- **Task item**:
Could you write out the lines below exactly, beginning with the first and finishing with the one that contains "Band offset of"?

======== Data supplied
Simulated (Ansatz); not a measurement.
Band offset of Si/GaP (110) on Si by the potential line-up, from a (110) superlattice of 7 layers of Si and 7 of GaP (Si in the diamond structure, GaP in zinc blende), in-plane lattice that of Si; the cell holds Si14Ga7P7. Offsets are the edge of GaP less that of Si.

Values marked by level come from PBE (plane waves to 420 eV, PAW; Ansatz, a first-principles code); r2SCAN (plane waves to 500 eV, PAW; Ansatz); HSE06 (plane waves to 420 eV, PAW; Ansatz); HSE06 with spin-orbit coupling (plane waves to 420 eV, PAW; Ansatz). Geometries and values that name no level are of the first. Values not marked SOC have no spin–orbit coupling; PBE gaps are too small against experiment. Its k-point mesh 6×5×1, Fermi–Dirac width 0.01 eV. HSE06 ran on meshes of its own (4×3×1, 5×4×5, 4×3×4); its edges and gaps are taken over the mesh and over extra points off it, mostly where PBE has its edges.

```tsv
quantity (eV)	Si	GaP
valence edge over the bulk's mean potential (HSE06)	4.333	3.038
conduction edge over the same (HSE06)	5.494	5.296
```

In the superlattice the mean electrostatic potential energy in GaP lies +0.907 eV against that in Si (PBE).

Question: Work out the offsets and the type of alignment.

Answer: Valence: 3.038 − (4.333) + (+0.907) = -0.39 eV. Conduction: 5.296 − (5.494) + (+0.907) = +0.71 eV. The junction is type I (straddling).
================

- **Exercise solution**:
Simulated (Ansatz); not a measurement.
Band offset of Si/GaP (110) on Si by the potential line-up, from a (110) superlattice of 7 layers of Si and 7 of GaP (Si in the diamond structure, GaP in zinc blende), in-plane lattice that of Si; the cell holds Si14Ga7P7. Offsets are the edge of GaP less that of Si.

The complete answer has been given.